Requirement: Please quote exactly the opening lines of the data, from the first line to the one where "Describe the molecule." appears.

____ Data for review
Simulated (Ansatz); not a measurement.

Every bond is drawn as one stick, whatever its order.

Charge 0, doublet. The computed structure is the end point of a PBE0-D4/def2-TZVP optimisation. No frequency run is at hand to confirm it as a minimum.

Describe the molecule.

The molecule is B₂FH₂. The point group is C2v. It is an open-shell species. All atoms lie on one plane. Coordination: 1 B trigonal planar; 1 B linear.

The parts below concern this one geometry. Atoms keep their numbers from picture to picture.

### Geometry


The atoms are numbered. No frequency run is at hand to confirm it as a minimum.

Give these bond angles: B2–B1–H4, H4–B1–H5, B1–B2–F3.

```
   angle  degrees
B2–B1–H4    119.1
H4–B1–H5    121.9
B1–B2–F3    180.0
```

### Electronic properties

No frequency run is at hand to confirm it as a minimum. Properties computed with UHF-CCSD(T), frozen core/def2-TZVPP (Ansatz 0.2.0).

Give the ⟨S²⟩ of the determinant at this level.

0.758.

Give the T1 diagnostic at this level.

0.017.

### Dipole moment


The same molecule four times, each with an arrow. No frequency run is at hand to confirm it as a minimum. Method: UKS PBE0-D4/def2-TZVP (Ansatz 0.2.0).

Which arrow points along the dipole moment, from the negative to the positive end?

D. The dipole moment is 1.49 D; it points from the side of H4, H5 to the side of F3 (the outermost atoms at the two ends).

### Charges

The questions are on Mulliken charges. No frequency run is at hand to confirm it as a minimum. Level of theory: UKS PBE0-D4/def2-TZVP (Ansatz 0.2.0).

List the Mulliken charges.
________

Response:
Simulated (Ansatz); not a measurement.

Every bond is drawn as one stick, whatever its order.

Charge 0, doublet. The computed structure is the end point of a PBE0-D4/def2-TZVP optimisation. No frequency run is at hand to confirm it as a minimum.

Describe the molecule.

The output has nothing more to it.